──────── Data listing ────────

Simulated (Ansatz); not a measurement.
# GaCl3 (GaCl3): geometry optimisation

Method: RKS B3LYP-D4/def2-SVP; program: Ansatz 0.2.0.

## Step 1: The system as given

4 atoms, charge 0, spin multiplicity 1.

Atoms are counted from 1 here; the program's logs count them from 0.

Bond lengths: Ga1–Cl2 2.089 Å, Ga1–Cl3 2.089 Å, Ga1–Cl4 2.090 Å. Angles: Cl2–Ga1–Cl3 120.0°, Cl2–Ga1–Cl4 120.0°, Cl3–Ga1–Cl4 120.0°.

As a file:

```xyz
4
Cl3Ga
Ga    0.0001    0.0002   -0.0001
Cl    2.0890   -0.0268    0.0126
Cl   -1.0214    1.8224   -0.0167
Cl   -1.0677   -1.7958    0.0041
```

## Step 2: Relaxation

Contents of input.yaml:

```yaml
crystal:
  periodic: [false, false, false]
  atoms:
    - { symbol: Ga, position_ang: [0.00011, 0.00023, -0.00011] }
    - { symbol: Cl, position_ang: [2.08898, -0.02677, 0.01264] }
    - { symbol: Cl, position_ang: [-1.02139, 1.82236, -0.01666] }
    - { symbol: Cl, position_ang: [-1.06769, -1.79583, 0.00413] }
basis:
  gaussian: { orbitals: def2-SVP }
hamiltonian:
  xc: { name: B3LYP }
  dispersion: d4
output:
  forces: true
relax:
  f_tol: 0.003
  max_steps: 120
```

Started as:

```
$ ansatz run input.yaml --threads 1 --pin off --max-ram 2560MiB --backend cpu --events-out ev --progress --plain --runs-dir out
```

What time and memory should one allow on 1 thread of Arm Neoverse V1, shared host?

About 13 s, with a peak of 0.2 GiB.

────────

#### Requirement
What do the lines of the material read, from the first through the line with "What time and"? Transcribe them exactly and stop there.

#### Task result
Simulated (Ansatz); not a measurement.
# GaCl3 (GaCl3): geometry optimisation

Method: RKS B3LYP-D4/def2-SVP; program: Ansatz 0.2.0.

## Step 1: The system as given

4 atoms, charge 0, spin multiplicity 1.

Atoms are counted from 1 here; the program's logs count them from 0.

Bond lengths: Ga1–Cl2 2.089 Å, Ga1–Cl3 2.089 Å, Ga1–Cl4 2.090 Å. Angles: Cl2–Ga1–Cl3 120.0°, Cl2–Ga1–Cl4 120.0°, Cl3–Ga1–Cl4 120.0°.

As a file:

```xyz
4
Cl3Ga
Ga    0.0001    0.0002   -0.0001
Cl    2.0890   -0.0268    0.0126
Cl   -1.0214    1.8224   -0.0167
Cl   -1.0677   -1.7958    0.0041
```

## Step 2: Relaxation

Contents of input.yaml:

```yaml
crystal:
  periodic: [false, false, false]
  atoms:
    - { symbol: Ga, position_ang: [0.00011, 0.00023, -0.00011] }
    - { symbol: Cl, position_ang: [2.08898, -0.02677, 0.01264] }
    - { symbol: Cl, position_ang: [-1.02139, 1.82236, -0.01666] }
    - { symbol: Cl, position_ang: [-1.06769, -1.79583, 0.00413] }
basis:
  gaussian: { orbitals: def2-SVP }
hamiltonian:
  xc: { name: B3LYP }
  dispersion: d4
output:
  forces: true
relax:
  f_tol: 0.003
  max_steps: 120
```

Started as:

```
$ ansatz run input.yaml --threads 1 --pin off --max-ram 2560MiB --backend cpu --events-out ev --progress --plain --runs-dir out
```

What time and memory should one allow on 1 thread of Arm Neoverse V1, shared host?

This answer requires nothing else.